#### Material supplied:
= Beginning of Section =

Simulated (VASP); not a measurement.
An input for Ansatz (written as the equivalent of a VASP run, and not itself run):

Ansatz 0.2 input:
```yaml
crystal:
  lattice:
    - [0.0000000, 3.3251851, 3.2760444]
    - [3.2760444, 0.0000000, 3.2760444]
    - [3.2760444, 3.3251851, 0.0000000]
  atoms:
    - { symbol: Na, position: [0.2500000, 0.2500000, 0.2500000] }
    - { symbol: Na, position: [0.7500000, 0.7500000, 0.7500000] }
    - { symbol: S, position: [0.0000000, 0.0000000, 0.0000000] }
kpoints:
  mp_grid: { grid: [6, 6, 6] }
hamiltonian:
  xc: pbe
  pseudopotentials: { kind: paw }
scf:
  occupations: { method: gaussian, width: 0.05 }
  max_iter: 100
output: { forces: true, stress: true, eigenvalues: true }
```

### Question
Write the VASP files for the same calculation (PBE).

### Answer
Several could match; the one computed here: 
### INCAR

= End of Section =

#### Work item:
Everything in the listing should be transcribed exactly.

#### Written reply:
Simulated (VASP); not a measurement.
An input for Ansatz (written as the equivalent of a VASP run, and not itself run):

Ansatz 0.2 input:
```yaml
crystal:
  lattice:
    - [0.0000000, 3.3251851, 3.2760444]
    - [3.2760444, 0.0000000, 3.2760444]
    - [3.2760444, 3.3251851, 0.0000000]
  atoms:
    - { symbol: Na, position: [0.2500000, 0.2500000, 0.2500000] }
    - { symbol: Na, position: [0.7500000, 0.7500000, 0.7500000] }
    - { symbol: S, position: [0.0000000, 0.0000000, 0.0000000] }
kpoints:
  mp_grid: { grid: [6, 6, 6] }
hamiltonian:
  xc: pbe
  pseudopotentials: { kind: paw }
scf:
  occupations: { method: gaussian, width: 0.05 }
  max_iter: 100
output: { forces: true, stress: true, eigenvalues: true }
```

### Question
Write the VASP files for the same calculation (PBE).

### Answer
Several could match; the one computed here: 
### INCAR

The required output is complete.